ASSIGNMENT
Exactly the lines from the beginning of the material to the line with "mean static polarisability (ωB97X/def2-TZVPD, PySCF;" are to be repeated, both ends included.

######
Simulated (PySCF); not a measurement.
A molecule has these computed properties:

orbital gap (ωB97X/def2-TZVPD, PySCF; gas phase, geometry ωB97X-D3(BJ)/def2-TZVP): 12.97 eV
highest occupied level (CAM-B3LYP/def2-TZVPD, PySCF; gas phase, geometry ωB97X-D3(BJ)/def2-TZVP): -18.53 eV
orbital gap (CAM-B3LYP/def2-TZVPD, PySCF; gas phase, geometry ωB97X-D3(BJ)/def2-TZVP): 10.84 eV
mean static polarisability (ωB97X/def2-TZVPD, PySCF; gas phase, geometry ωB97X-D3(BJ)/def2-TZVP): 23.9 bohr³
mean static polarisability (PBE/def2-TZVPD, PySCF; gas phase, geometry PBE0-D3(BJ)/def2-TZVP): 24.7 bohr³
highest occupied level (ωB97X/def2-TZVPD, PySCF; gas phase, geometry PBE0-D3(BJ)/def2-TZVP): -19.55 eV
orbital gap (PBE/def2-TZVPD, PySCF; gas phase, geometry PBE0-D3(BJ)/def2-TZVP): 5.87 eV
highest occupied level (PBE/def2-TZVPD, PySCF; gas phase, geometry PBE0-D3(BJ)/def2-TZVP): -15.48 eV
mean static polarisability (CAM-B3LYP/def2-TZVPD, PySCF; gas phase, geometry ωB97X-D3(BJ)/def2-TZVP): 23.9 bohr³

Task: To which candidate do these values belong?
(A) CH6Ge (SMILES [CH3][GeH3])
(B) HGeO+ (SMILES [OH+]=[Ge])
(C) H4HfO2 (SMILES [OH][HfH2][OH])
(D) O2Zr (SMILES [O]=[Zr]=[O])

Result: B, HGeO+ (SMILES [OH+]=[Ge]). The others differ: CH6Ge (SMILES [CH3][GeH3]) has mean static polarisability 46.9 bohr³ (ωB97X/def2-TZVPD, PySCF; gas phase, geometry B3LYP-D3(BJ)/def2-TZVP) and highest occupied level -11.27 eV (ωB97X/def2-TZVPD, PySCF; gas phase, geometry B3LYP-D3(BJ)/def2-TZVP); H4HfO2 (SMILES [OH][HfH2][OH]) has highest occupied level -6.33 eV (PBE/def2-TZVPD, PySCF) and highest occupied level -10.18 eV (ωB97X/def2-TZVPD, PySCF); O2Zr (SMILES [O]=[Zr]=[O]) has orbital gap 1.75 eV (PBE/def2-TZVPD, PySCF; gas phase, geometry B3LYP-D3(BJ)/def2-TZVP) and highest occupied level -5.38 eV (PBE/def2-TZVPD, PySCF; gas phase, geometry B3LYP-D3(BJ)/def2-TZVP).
######

YOUR SOLUTION
Simulated (PySCF); not a measurement.
A molecule has these computed properties:

orbital gap (ωB97X/def2-TZVPD, PySCF; gas phase, geometry ωB97X-D3(BJ)/def2-TZVP): 12.97 eV
highest occupied level (CAM-B3LYP/def2-TZVPD, PySCF; gas phase, geometry ωB97X-D3(BJ)/def2-TZVP): -18.53 eV
orbital gap (CAM-B3LYP/def2-TZVPD, PySCF; gas phase, geometry ωB97X-D3(BJ)/def2-TZVP): 10.84 eV
mean static polarisability (ωB97X/def2-TZVPD, PySCF; gas phase, geometry ωB97X-D3(BJ)/def2-TZVP): 23.9 bohr³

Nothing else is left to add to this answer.